Work order:
Give the data again in full, exactly as written below.

%%
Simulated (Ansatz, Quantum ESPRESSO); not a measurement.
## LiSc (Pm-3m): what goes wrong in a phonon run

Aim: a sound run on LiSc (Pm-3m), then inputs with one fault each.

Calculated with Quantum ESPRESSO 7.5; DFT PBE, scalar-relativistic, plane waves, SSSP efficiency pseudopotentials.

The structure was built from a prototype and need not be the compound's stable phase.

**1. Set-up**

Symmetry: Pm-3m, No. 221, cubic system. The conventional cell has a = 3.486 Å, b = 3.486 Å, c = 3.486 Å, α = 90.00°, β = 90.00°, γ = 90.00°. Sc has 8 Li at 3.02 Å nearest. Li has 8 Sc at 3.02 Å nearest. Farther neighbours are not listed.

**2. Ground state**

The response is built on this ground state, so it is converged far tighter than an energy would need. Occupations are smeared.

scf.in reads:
%%

Problem solution:
Simulated (Ansatz, Quantum ESPRESSO); not a measurement.
## LiSc (Pm-3m): what goes wrong in a phonon run

Aim: a sound run on LiSc (Pm-3m), then inputs with one fault each.

Calculated with Quantum ESPRESSO 7.5; DFT PBE, scalar-relativistic, plane waves, SSSP efficiency pseudopotentials.

The structure was built from a prototype and need not be the compound's stable phase.

**1. Set-up**

Symmetry: Pm-3m, No. 221, cubic system. The conventional cell has a = 3.486 Å, b = 3.486 Å, c = 3.486 Å, α = 90.00°, β = 90.00°, γ = 90.00°. Sc has 8 Li at 3.02 Å nearest. Li has 8 Sc at 3.02 Å nearest. Farther neighbours are not listed.

**2. Ground state**

The response is built on this ground state, so it is converged far tighter than an energy would need. Occupations are smeared.

scf.in reads:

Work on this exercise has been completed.